§ **Action item**
Please repeat exactly the lines below from the one containing "Problem. A film" down to the one containing "Solution. V_bi = E_g/e", both included, and nothing else.

§ **Given data**
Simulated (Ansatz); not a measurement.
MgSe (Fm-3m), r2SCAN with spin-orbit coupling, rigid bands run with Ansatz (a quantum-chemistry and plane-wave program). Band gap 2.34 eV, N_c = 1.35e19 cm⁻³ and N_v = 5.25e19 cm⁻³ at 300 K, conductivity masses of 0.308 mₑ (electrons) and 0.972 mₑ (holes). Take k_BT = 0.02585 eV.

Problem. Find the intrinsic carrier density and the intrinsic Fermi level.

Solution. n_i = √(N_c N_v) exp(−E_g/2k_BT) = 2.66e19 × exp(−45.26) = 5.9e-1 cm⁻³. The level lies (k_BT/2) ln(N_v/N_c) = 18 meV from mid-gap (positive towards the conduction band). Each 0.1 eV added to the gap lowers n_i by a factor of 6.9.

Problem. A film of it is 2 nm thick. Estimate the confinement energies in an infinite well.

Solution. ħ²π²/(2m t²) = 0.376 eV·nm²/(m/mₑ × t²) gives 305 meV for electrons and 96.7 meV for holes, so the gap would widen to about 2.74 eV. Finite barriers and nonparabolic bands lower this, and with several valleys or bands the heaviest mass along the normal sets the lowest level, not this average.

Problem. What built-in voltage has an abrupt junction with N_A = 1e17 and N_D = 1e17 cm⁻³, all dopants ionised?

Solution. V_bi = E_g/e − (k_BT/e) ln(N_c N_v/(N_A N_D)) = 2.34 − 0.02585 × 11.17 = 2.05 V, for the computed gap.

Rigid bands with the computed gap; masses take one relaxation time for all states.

§ **Written reply**
Problem. A film of it is 2 nm thick. Estimate the confinement energies in an infinite well.

Solution. ħ²π²/(2m t²) = 0.376 eV·nm²/(m/mₑ × t²) gives 305 meV for electrons and 96.7 meV for holes, so the gap would widen to about 2.74 eV. Finite barriers and nonparabolic bands lower this, and with several valleys or bands the heaviest mass along the normal sets the lowest level, not this average.

Problem. What built-in voltage has an abrupt junction with N_A = 1e17 and N_D = 1e17 cm⁻³, all dopants ionised?

Solution. V_bi = E_g/e − (k_BT/e) ln(N_c N_v/(N_A N_D)) = 2.34 − 0.02585 × 11.17 = 2.05 V, for the computed gap.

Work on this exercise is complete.